**ASSIGNED TASK:**
When the line with "1.016 | 11.942 |" is reached, include it and stop; before that, copy each line of the listing exactly from the first.

•••
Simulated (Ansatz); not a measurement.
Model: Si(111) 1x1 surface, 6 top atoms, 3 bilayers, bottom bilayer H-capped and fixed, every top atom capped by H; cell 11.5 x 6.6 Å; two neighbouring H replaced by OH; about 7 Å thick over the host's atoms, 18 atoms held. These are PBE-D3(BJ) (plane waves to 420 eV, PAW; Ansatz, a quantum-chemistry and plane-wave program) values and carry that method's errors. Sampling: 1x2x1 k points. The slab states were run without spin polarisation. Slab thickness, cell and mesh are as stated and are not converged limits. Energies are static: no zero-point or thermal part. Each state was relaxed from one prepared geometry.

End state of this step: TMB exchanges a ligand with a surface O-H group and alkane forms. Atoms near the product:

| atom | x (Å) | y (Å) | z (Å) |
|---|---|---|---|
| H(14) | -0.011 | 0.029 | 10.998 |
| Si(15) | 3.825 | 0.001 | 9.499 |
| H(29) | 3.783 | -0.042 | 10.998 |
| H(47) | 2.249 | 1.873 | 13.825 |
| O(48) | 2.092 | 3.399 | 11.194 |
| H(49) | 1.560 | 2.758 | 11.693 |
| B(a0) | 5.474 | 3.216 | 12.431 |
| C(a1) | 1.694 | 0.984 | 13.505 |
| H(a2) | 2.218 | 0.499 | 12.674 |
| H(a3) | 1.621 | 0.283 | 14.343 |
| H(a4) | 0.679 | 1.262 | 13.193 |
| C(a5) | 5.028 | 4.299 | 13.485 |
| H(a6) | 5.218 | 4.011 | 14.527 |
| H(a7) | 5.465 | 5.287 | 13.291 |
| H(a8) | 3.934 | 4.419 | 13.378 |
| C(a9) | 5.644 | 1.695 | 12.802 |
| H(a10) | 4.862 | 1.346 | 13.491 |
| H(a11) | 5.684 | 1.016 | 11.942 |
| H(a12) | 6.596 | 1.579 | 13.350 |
•••

**TASK OUTPUT:**
Simulated (Ansatz); not a measurement.
Model: Si(111) 1x1 surface, 6 top atoms, 3 bilayers, bottom bilayer H-capped and fixed, every top atom capped by H; cell 11.5 x 6.6 Å; two neighbouring H replaced by OH; about 7 Å thick over the host's atoms, 18 atoms held. These are PBE-D3(BJ) (plane waves to 420 eV, PAW; Ansatz, a quantum-chemistry and plane-wave program) values and carry that method's errors. Sampling: 1x2x1 k points. The slab states were run without spin polarisation. Slab thickness, cell and mesh are as stated and are not converged limits. Energies are static: no zero-point or thermal part. Each state was relaxed from one prepared geometry.

End state of this step: TMB exchanges a ligand with a surface O-H group and alkane forms. Atoms near the product:

| atom | x (Å) | y (Å) | z (Å) |
|---|---|---|---|
| H(14) | -0.011 | 0.029 | 10.998 |
| Si(15) | 3.825 | 0.001 | 9.499 |
| H(29) | 3.783 | -0.042 | 10.998 |
| H(47) | 2.249 | 1.873 | 13.825 |
| O(48) | 2.092 | 3.399 | 11.194 |
| H(49) | 1.560 | 2.758 | 11.693 |
| B(a0) | 5.474 | 3.216 | 12.431 |
| C(a1) | 1.694 | 0.984 | 13.505 |
| H(a2) | 2.218 | 0.499 | 12.674 |
| H(a3) | 1.621 | 0.283 | 14.343 |
| H(a4) | 0.679 | 1.262 | 13.193 |
| C(a5) | 5.028 | 4.299 | 13.485 |
| H(a6) | 5.218 | 4.011 | 14.527 |
| H(a7) | 5.465 | 5.287 | 13.291 |
| H(a8) | 3.934 | 4.419 | 13.378 |
| C(a9) | 5.644 | 1.695 | 12.802 |
| H(a10) | 4.862 | 1.346 | 13.491 |
| H(a11) | 5.684 | 1.016 | 11.942 |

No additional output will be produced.